-----

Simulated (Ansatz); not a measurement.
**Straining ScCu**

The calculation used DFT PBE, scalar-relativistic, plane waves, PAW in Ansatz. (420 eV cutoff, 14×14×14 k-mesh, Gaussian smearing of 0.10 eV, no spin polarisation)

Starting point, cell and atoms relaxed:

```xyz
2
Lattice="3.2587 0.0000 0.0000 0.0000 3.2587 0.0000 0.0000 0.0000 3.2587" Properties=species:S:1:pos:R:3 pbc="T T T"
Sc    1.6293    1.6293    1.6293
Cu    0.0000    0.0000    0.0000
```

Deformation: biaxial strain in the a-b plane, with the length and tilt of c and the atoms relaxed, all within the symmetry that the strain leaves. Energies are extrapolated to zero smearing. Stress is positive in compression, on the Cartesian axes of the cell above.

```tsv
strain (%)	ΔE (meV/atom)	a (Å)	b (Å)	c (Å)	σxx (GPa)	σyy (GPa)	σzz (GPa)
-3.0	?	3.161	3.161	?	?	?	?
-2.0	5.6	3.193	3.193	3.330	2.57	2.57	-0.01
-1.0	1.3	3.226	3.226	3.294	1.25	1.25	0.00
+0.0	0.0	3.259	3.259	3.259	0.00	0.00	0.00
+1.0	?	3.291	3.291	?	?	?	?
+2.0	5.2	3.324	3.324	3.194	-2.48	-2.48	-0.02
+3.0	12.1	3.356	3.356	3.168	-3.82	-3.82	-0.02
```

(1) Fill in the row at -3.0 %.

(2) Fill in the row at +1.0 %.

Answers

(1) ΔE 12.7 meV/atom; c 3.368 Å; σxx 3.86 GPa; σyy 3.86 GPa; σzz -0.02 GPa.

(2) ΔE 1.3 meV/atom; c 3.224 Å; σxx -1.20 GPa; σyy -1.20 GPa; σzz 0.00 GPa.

-----

# Activity:
In your answer, include only the lines above starting at the line that holds "Starting point, cell" and ending at the line that holds "(1) ΔE 12.7", copied exactly.

# Exercise response:
Starting point, cell and atoms relaxed:

```xyz
2
Lattice="3.2587 0.0000 0.0000 0.0000 3.2587 0.0000 0.0000 0.0000 3.2587" Properties=species:S:1:pos:R:3 pbc="T T T"
Sc    1.6293    1.6293    1.6293
Cu    0.0000    0.0000    0.0000
```

Deformation: biaxial strain in the a-b plane, with the length and tilt of c and the atoms relaxed, all within the symmetry that the strain leaves. Energies are extrapolated to zero smearing. Stress is positive in compression, on the Cartesian axes of the cell above.

```tsv
strain (%)	ΔE (meV/atom)	a (Å)	b (Å)	c (Å)	σxx (GPa)	σyy (GPa)	σzz (GPa)
-3.0	?	3.161	3.161	?	?	?	?
-2.0	5.6	3.193	3.193	3.330	2.57	2.57	-0.01
-1.0	1.3	3.226	3.226	3.294	1.25	1.25	0.00
+0.0	0.0	3.259	3.259	3.259	0.00	0.00	0.00
+1.0	?	3.291	3.291	?	?	?	?
+2.0	5.2	3.324	3.324	3.194	-2.48	-2.48	-0.02
+3.0	12.1	3.356	3.356	3.168	-3.82	-3.82	-0.02
```

(1) Fill in the row at -3.0 %.

(2) Fill in the row at +1.0 %.

Answers

(1) ΔE 12.7 meV/atom; c 3.368 Å; σxx 3.86 GPa; σyy 3.86 GPa; σzz -0.02 GPa.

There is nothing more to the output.